## DATASET EXTRACT:
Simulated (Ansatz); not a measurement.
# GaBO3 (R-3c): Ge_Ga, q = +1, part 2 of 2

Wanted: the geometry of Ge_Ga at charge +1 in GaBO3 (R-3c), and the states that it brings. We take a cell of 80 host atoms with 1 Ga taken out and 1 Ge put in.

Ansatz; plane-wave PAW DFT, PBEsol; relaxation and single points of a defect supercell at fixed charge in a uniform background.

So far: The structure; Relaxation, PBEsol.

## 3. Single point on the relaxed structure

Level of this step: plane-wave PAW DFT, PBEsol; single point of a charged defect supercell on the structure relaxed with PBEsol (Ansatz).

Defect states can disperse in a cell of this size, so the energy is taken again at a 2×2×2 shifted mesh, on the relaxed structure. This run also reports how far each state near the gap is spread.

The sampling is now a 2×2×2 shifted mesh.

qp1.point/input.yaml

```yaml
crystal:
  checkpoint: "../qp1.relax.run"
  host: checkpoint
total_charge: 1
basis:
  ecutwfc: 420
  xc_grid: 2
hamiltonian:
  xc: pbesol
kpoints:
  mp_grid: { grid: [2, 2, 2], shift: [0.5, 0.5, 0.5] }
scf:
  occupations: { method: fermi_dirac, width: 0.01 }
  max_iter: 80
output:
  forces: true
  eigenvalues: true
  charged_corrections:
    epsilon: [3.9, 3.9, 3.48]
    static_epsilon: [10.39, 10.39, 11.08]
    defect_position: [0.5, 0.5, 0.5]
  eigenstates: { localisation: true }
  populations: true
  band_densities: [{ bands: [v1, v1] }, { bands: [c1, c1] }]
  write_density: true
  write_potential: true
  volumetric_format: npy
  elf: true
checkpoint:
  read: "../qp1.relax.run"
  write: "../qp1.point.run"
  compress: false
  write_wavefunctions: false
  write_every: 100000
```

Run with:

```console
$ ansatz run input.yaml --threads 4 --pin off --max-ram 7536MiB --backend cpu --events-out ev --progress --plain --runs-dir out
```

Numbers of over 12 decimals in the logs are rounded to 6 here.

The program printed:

## WORK INSTRUCTION:
Up to and including the line with "Ansatz; plane-wave PAW", transcribe the entries above exactly, starting from their first line.

## WRITTEN SOLUTION:
Simulated (Ansatz); not a measurement.
# GaBO3 (R-3c): Ge_Ga, q = +1, part 2 of 2

Wanted: the geometry of Ge_Ga at charge +1 in GaBO3 (R-3c), and the states that it brings. We take a cell of 80 host atoms with 1 Ga taken out and 1 Ge put in.

Ansatz; plane-wave PAW DFT, PBEsol; relaxation and single points of a defect supercell at fixed charge in a uniform background.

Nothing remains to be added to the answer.